SOURCE DATA =>

Content starts

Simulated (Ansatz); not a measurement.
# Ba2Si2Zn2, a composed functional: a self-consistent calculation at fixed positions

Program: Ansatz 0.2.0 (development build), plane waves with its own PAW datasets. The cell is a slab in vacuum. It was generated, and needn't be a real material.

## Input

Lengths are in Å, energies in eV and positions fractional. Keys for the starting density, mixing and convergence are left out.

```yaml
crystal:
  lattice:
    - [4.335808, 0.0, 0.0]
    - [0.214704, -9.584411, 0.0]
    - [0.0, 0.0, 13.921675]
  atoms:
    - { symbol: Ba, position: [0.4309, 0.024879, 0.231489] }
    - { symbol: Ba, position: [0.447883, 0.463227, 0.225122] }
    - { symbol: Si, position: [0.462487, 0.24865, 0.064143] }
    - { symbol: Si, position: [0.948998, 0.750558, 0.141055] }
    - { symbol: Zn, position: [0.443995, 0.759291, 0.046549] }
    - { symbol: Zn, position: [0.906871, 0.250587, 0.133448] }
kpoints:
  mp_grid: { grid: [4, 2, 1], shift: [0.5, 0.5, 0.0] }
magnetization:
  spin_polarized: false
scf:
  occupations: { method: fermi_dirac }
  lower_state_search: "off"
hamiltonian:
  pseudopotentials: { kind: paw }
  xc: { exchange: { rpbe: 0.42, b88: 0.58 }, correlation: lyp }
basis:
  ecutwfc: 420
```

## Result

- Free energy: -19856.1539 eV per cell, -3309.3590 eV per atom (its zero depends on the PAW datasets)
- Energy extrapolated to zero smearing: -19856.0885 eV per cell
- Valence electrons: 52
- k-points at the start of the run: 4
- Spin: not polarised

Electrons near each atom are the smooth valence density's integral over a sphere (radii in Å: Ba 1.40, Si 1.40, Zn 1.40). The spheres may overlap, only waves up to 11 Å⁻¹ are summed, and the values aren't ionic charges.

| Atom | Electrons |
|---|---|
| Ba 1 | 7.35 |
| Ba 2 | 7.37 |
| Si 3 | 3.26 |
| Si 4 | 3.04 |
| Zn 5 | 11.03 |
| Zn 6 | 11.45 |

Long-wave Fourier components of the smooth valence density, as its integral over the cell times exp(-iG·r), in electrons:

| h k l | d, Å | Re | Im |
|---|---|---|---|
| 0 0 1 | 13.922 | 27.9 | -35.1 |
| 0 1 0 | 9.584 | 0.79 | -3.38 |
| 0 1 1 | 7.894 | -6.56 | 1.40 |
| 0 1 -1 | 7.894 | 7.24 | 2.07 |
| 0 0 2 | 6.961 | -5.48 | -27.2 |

Content ends

ACTIVITY =>
Only an exact copy of the lines from the beginning of the listing through the line with "# Ba2Si2Zn2, a", both included, belongs in the answer.

ANSWER SPACE =>
Simulated (Ansatz); not a measurement.
# Ba2Si2Zn2, a composed functional: a self-consistent calculation at fixed positions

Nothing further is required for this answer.